_WORK ITEM:_ Below is a listing. Quote from it, exactly, the lines from the one containing "Dissolve 0.0021 mol" down to the one containing "Question: Give the", both ends included, and nothing else.

# # # #

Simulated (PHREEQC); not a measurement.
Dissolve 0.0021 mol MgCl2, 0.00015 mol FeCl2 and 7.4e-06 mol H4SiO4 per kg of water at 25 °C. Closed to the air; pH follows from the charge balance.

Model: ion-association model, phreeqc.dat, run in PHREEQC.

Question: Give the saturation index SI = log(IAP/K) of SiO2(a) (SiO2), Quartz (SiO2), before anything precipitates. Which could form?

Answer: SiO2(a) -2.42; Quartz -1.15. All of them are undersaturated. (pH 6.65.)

# # # #

_EXERCISE RESPONSE:_
Dissolve 0.0021 mol MgCl2, 0.00015 mol FeCl2 and 7.4e-06 mol H4SiO4 per kg of water at 25 °C. Closed to the air; pH follows from the charge balance.

Model: ion-association model, phreeqc.dat, run in PHREEQC.

Question: Give the saturation index SI = log(IAP/K) of SiO2(a) (SiO2), Quartz (SiO2), before anything precipitates. Which could form?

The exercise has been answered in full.